§ **Work request**: Copy every entry. Do not alter a single word.

§ **Dataset**:
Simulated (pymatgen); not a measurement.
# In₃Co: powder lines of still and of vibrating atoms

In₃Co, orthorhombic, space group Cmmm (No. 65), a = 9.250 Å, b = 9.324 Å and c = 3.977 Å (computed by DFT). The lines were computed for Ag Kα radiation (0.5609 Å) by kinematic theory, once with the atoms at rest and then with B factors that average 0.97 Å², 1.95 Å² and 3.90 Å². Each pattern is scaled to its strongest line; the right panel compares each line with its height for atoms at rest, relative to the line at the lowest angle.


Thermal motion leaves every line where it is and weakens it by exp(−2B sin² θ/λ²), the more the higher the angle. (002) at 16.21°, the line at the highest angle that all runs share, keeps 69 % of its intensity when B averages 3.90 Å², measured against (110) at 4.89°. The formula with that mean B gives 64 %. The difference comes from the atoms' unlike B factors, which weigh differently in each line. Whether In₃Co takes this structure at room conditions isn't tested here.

§ **Task answer**:
Simulated (pymatgen); not a measurement.
# In₃Co: powder lines of still and of vibrating atoms

In₃Co, orthorhombic, space group Cmmm (No. 65), a = 9.250 Å, b = 9.324 Å and c = 3.977 Å (computed by DFT). The lines were computed for Ag Kα radiation (0.5609 Å) by kinematic theory, once with the atoms at rest and then with B factors that average 0.97 Å², 1.95 Å² and 3.90 Å². Each pattern is scaled to its strongest line; the right panel compares each line with its height for atoms at rest, relative to the line at the lowest angle.


Thermal motion leaves every line where it is and weakens it by exp(−2B sin² θ/λ²), the more the higher the angle. (002) at 16.21°, the line at the highest angle that all runs share, keeps 69 % of its intensity when B averages 3.90 Å², measured against (110) at 4.89°. The formula with that mean B gives 64 %. The difference comes from the atoms' unlike B factors, which weigh differently in each line. Whether In₃Co takes this structure at room conditions isn't tested here.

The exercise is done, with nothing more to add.